Exercise »
A verbatim copy of each record is required.

------ Supplied information
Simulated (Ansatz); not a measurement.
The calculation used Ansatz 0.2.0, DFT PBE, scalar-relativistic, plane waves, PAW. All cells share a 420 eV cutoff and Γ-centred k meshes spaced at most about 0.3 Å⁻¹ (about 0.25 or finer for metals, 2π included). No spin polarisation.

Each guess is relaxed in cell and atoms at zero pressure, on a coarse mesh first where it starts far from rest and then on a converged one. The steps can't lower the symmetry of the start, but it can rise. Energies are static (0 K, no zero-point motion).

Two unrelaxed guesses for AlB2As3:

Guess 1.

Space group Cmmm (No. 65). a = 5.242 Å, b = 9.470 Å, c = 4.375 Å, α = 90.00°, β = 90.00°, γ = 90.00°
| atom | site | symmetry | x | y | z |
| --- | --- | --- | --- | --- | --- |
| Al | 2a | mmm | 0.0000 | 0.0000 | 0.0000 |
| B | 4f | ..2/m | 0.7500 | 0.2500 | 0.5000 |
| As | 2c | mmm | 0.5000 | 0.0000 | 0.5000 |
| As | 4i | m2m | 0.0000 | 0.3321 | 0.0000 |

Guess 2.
------------

Exercise output »
Simulated (Ansatz); not a measurement.
The calculation used Ansatz 0.2.0, DFT PBE, scalar-relativistic, plane waves, PAW. All cells share a 420 eV cutoff and Γ-centred k meshes spaced at most about 0.3 Å⁻¹ (about 0.25 or finer for metals, 2π included). No spin polarisation.

Each guess is relaxed in cell and atoms at zero pressure, on a coarse mesh first where it starts far from rest and then on a converged one. The steps can't lower the symmetry of the start, but it can rise. Energies are static (0 K, no zero-point motion).

Two unrelaxed guesses for AlB2As3:

Guess 1.

Space group Cmmm (No. 65). a = 5.242 Å, b = 9.470 Å, c = 4.375 Å, α = 90.00°, β = 90.00°, γ = 90.00°
| atom | site | symmetry | x | y | z |
| --- | --- | --- | --- | --- | --- |
| Al | 2a | mmm | 0.0000 | 0.0000 | 0.0000 |
| B | 4f | ..2/m | 0.7500 | 0.2500 | 0.5000 |
| As | 2c | mmm | 0.5000 | 0.0000 | 0.5000 |
| As | 4i | m2m | 0.0000 | 0.3321 | 0.0000 |

Guess 2.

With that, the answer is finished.